===== Stored data =====
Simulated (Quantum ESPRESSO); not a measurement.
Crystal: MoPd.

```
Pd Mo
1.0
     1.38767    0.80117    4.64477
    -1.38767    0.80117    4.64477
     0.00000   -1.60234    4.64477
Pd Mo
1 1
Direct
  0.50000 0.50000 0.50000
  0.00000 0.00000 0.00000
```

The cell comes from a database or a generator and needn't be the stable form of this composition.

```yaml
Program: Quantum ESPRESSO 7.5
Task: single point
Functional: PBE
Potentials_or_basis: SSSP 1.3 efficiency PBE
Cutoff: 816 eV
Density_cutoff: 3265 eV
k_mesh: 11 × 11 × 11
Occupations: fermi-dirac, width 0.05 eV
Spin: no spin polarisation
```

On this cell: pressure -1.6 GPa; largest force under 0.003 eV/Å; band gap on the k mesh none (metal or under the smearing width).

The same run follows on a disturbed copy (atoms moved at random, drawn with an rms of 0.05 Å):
=====

▸ **Assignment**: Please print the full listing shown above, exactly as it appears.

▸ **Answer space**:
Simulated (Quantum ESPRESSO); not a measurement.
Crystal: MoPd.

```
Pd Mo
1.0
     1.38767    0.80117    4.64477
    -1.38767    0.80117    4.64477
     0.00000   -1.60234    4.64477
Pd Mo
1 1
Direct
  0.50000 0.50000 0.50000
  0.00000 0.00000 0.00000
```

The cell comes from a database or a generator and needn't be the stable form of this composition.

```yaml
Program: Quantum ESPRESSO 7.5
Task: single point
Functional: PBE
Potentials_or_basis: SSSP 1.3 efficiency PBE
Cutoff: 816 eV
Density_cutoff: 3265 eV
k_mesh: 11 × 11 × 11
Occupations: fermi-dirac, width 0.05 eV
Spin: no spin polarisation
```

On this cell: pressure -1.6 GPa; largest force under 0.003 eV/Å; band gap on the k mesh none (metal or under the smearing width).

The same run follows on a disturbed copy (atoms moved at random, drawn with an rms of 0.05 Å):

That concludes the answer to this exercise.